▶ [REQUIREMENT] Write out the lines from the top of the material through the line with "2.5 GPa and 0.19 eV/Å.", exactly and with nothing added.

--------------------
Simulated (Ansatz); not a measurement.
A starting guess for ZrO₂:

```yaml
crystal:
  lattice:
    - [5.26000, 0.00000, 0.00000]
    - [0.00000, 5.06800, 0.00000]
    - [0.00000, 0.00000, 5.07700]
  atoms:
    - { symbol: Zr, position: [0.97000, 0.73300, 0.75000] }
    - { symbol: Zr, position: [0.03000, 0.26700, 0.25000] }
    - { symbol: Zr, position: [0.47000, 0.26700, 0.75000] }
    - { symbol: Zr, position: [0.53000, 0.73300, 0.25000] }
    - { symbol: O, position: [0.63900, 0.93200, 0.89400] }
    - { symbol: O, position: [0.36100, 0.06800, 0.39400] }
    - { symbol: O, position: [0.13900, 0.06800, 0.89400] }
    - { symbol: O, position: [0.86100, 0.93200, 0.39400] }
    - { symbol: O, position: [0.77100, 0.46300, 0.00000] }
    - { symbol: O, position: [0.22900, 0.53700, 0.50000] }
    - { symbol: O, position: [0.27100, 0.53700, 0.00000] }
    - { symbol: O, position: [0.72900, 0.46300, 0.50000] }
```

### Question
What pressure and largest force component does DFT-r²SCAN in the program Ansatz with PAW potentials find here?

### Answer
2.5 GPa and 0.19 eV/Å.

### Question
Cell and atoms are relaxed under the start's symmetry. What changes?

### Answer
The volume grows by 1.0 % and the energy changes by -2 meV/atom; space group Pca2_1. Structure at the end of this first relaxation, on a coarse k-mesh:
--------------------

▶ [WRITTEN RESPONSE]
Simulated (Ansatz); not a measurement.
A starting guess for ZrO₂:

```yaml
crystal:
  lattice:
    - [5.26000, 0.00000, 0.00000]
    - [0.00000, 5.06800, 0.00000]
    - [0.00000, 0.00000, 5.07700]
  atoms:
    - { symbol: Zr, position: [0.97000, 0.73300, 0.75000] }
    - { symbol: Zr, position: [0.03000, 0.26700, 0.25000] }
    - { symbol: Zr, position: [0.47000, 0.26700, 0.75000] }
    - { symbol: Zr, position: [0.53000, 0.73300, 0.25000] }
    - { symbol: O, position: [0.63900, 0.93200, 0.89400] }
    - { symbol: O, position: [0.36100, 0.06800, 0.39400] }
    - { symbol: O, position: [0.13900, 0.06800, 0.89400] }
    - { symbol: O, position: [0.86100, 0.93200, 0.39400] }
    - { symbol: O, position: [0.77100, 0.46300, 0.00000] }
    - { symbol: O, position: [0.22900, 0.53700, 0.50000] }
    - { symbol: O, position: [0.27100, 0.53700, 0.00000] }
    - { symbol: O, position: [0.72900, 0.46300, 0.50000] }
```

### Question
What pressure and largest force component does DFT-r²SCAN in the program Ansatz with PAW potentials find here?

### Answer
2.5 GPa and 0.19 eV/Å.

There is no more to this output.